Output the data below exactly.

=====

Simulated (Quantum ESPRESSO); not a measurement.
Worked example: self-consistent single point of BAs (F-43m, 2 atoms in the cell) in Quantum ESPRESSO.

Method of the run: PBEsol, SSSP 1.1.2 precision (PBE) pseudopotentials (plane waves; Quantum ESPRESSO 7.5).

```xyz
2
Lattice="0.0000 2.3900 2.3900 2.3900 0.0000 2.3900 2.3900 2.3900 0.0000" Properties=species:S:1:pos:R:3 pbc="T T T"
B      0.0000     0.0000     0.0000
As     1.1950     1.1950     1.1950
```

=====

WRITTEN ANSWER:
Simulated (Quantum ESPRESSO); not a measurement.
Worked example: self-consistent single point of BAs (F-43m, 2 atoms in the cell) in Quantum ESPRESSO.

Method of the run: PBEsol, SSSP 1.1.2 precision (PBE) pseudopotentials (plane waves; Quantum ESPRESSO 7.5).

```xyz
2
Lattice="0.0000 2.3900 2.3900 2.3900 0.0000 2.3900 2.3900 2.3900 0.0000" Properties=species:S:1:pos:R:3 pbc="T T T"
B      0.0000     0.0000     0.0000
As     1.1950     1.1950     1.1950
```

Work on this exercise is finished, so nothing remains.